▶ **BRIEF**: Nothing but a full, exact copy of the data is needed.

START SUPPLIED INFORMATION
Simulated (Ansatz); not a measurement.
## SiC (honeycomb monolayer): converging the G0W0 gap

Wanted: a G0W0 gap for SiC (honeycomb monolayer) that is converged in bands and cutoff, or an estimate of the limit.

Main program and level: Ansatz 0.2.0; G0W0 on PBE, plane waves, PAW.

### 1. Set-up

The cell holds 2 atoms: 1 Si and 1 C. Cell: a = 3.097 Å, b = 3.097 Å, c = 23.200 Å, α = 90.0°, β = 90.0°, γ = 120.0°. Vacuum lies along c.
END SUPPLIED INFORMATION

▶ **TASK RESPONSE**:
Simulated (Ansatz); not a measurement.
## SiC (honeycomb monolayer): converging the G0W0 gap

Wanted: a G0W0 gap for SiC (honeycomb monolayer) that is converged in bands and cutoff, or an estimate of the limit.

Main program and level: Ansatz 0.2.0; G0W0 on PBE, plane waves, PAW.

### 1. Set-up

The cell holds 2 atoms: 1 Si and 1 C. Cell: a = 3.097 Å, b = 3.097 Å, c = 23.200 Å, α = 90.0°, β = 90.0°, γ = 120.0°. Vacuum lies along c.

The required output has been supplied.